## Assigned task:
The records are to be reproduced verbatim.

## Exercise data:
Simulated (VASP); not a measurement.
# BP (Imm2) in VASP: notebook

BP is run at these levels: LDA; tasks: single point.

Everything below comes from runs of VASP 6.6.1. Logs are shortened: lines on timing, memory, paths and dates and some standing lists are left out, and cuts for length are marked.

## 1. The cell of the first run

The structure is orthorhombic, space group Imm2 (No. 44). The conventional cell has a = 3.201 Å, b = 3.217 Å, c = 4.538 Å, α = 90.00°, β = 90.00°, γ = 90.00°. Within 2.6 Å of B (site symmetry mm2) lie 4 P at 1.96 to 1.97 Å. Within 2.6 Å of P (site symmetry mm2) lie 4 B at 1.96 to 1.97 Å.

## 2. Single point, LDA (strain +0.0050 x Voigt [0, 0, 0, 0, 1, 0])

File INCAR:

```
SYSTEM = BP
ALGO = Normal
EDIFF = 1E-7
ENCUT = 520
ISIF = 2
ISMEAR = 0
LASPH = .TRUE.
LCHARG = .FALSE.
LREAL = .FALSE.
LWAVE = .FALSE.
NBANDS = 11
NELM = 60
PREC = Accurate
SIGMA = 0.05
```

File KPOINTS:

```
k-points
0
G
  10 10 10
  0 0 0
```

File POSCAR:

## Exercise output:
Simulated (VASP); not a measurement.
# BP (Imm2) in VASP: notebook

BP is run at these levels: LDA; tasks: single point.

Everything below comes from runs of VASP 6.6.1. Logs are shortened: lines on timing, memory, paths and dates and some standing lists are left out, and cuts for length are marked.

## 1. The cell of the first run

The structure is orthorhombic, space group Imm2 (No. 44). The conventional cell has a = 3.201 Å, b = 3.217 Å, c = 4.538 Å, α = 90.00°, β = 90.00°, γ = 90.00°. Within 2.6 Å of B (site symmetry mm2) lie 4 P at 1.96 to 1.97 Å. Within 2.6 Å of P (site symmetry mm2) lie 4 B at 1.96 to 1.97 Å.

## 2. Single point, LDA (strain +0.0050 x Voigt [0, 0, 0, 0, 1, 0])

File INCAR:

```
SYSTEM = BP
ALGO = Normal
EDIFF = 1E-7
ENCUT = 520
ISIF = 2
ISMEAR = 0
LASPH = .TRUE.
LCHARG = .FALSE.
LREAL = .FALSE.
LWAVE = .FALSE.
NBANDS = 11
NELM = 60
PREC = Accurate
SIGMA = 0.05
```

File KPOINTS:

```
k-points
0
G
  10 10 10
  0 0 0
```

File POSCAR:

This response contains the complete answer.